-- Data records follows --

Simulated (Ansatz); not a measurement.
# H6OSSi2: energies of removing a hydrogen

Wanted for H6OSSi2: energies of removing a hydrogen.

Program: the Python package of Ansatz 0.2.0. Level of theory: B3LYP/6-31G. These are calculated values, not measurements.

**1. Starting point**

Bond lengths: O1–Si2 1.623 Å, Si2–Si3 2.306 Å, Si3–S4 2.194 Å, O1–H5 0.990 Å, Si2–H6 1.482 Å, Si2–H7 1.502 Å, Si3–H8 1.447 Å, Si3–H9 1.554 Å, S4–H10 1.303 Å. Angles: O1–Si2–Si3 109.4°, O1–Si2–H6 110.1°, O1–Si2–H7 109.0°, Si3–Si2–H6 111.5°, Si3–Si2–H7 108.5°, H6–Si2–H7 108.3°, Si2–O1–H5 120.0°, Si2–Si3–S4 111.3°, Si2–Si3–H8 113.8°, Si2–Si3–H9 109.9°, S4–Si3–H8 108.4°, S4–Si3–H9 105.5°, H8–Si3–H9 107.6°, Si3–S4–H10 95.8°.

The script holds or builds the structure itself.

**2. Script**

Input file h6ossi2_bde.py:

-- Data records concluded --

## Assigned task
Repeat the material above exactly, beginning with its first line and ending with the line that holds "Bond lengths: O1–Si2", and leave out everything else.

## Expected answer
Simulated (Ansatz); not a measurement.
# H6OSSi2: energies of removing a hydrogen

Wanted for H6OSSi2: energies of removing a hydrogen.

Program: the Python package of Ansatz 0.2.0. Level of theory: B3LYP/6-31G. These are calculated values, not measurements.

**1. Starting point**

Bond lengths: O1–Si2 1.623 Å, Si2–Si3 2.306 Å, Si3–S4 2.194 Å, O1–H5 0.990 Å, Si2–H6 1.482 Å, Si2–H7 1.502 Å, Si3–H8 1.447 Å, Si3–H9 1.554 Å, S4–H10 1.303 Å. Angles: O1–Si2–Si3 109.4°, O1–Si2–H6 110.1°, O1–Si2–H7 109.0°, Si3–Si2–H6 111.5°, Si3–Si2–H7 108.5°, H6–Si2–H7 108.3°, Si2–O1–H5 120.0°, Si2–Si3–S4 111.3°, Si2–Si3–H8 113.8°, Si2–Si3–H9 109.9°, S4–Si3–H8 108.4°, S4–Si3–H9 105.5°, H8–Si3–H9 107.6°, Si3–S4–H10 95.8°.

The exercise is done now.